-- Provided material --
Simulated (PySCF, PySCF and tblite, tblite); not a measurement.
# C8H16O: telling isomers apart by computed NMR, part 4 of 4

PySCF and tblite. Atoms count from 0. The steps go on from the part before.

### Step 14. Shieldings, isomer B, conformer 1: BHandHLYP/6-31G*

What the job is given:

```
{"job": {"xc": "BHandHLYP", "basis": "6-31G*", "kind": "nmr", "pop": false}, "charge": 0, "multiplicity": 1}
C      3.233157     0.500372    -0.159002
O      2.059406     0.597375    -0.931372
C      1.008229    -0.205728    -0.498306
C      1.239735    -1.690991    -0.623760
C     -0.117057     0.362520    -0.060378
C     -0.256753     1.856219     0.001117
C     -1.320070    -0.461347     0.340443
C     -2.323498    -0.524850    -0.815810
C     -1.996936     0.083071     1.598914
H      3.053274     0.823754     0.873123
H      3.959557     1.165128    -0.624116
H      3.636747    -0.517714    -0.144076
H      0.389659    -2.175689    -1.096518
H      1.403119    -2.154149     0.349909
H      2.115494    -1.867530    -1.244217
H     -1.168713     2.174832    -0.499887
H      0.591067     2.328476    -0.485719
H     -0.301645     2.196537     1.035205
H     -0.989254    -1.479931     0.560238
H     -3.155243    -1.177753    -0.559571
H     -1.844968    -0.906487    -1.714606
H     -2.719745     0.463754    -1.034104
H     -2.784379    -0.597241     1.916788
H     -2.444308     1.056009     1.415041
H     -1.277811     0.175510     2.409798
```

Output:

-- Required action --
Please reply with an exact copy of the lines above, starting at the first and ending at the line that holds "PySCF and tblite.".

-- Written answer --
Simulated (PySCF, PySCF and tblite, tblite); not a measurement.
# C8H16O: telling isomers apart by computed NMR, part 4 of 4

PySCF and tblite. Atoms count from 0. The steps go on from the part before.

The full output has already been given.